Reproduce the records exactly, beginning with their first line and ending with the line that contains "Match the spectrum to a structure.", and output nothing more.

**INFORMATION SUPPLIED**.

━━━━━━━━━━

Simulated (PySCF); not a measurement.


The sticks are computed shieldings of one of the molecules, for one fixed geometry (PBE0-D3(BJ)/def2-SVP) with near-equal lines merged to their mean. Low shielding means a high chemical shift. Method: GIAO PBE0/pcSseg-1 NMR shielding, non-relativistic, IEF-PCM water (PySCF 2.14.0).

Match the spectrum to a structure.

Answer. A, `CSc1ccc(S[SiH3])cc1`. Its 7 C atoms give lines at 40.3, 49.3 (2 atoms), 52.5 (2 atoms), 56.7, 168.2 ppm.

━━━━━━━━━━

**TASK SOLUTION**.
Simulated (PySCF); not a measurement.


The sticks are computed shieldings of one of the molecules, for one fixed geometry (PBE0-D3(BJ)/def2-SVP) with near-equal lines merged to their mean. Low shielding means a high chemical shift. Method: GIAO PBE0/pcSseg-1 NMR shielding, non-relativistic, IEF-PCM water (PySCF 2.14.0).

Match the spectrum to a structure.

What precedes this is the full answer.